Work task —
Copy the data below in full, exactly as it appears.

----- Data to examine

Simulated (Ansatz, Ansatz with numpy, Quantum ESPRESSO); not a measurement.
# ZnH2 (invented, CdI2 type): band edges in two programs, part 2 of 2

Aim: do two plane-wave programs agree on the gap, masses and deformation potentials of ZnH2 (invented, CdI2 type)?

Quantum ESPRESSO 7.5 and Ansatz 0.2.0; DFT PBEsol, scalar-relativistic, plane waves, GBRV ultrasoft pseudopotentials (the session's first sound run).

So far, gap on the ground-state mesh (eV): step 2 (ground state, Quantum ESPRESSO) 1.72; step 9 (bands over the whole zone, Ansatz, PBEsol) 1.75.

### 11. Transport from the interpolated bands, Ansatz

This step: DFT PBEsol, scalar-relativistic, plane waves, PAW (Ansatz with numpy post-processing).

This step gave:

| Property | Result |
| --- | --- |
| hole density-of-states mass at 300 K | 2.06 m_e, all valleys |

----------

Expected answer —
Simulated (Ansatz, Ansatz with numpy, Quantum ESPRESSO); not a measurement.
# ZnH2 (invented, CdI2 type): band edges in two programs, part 2 of 2

Aim: do two plane-wave programs agree on the gap, masses and deformation potentials of ZnH2 (invented, CdI2 type)?

Quantum ESPRESSO 7.5 and Ansatz 0.2.0; DFT PBEsol, scalar-relativistic, plane waves, GBRV ultrasoft pseudopotentials (the session's first sound run).

So far, gap on the ground-state mesh (eV): step 2 (ground state, Quantum ESPRESSO) 1.72; step 9 (bands over the whole zone, Ansatz, PBEsol) 1.75.

### 11. Transport from the interpolated bands, Ansatz

This step: DFT PBEsol, scalar-relativistic, plane waves, PAW (Ansatz with numpy post-processing).

This step gave:

| Property | Result |
| --- | --- |
| hole density-of-states mass at 300 K | 2.06 m_e, all valleys |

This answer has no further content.